The listing below holds a line with "Consider the formation" and a line with "A: a supercell". Reproduce those two lines exactly, plus everything between them.

▬▬▬
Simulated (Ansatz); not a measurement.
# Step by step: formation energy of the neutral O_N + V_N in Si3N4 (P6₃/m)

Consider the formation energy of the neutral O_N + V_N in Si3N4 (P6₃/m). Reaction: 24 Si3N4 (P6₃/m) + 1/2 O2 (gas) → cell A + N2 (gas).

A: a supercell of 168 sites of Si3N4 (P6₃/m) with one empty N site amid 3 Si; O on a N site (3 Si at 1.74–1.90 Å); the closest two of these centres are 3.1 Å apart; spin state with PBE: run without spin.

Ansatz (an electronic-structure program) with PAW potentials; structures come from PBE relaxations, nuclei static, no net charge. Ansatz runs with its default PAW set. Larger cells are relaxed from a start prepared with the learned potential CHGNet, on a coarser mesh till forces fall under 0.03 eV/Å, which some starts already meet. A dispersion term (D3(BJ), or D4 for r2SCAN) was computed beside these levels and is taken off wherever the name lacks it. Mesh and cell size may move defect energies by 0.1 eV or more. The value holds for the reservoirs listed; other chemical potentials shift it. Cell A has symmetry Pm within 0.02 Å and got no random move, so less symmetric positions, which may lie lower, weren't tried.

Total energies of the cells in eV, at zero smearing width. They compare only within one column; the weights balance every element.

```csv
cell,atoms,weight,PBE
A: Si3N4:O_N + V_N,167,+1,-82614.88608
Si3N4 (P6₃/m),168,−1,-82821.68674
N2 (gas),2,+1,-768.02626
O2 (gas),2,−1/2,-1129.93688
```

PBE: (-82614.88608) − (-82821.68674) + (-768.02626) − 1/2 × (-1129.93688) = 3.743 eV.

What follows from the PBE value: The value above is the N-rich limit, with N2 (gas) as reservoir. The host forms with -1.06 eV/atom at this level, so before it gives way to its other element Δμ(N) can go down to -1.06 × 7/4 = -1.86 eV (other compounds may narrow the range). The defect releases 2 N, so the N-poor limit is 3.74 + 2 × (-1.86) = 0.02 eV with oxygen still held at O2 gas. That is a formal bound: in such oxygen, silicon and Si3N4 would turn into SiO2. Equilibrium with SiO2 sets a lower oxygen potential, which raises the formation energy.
▬▬▬

- REPLY -
Consider the formation energy of the neutral O_N + V_N in Si3N4 (P6₃/m). Reaction: 24 Si3N4 (P6₃/m) + 1/2 O2 (gas) → cell A + N2 (gas).

A: a supercell of 168 sites of Si3N4 (P6₃/m) with one empty N site amid 3 Si; O on a N site (3 Si at 1.74–1.90 Å); the closest two of these centres are 3.1 Å apart; spin state with PBE: run without spin.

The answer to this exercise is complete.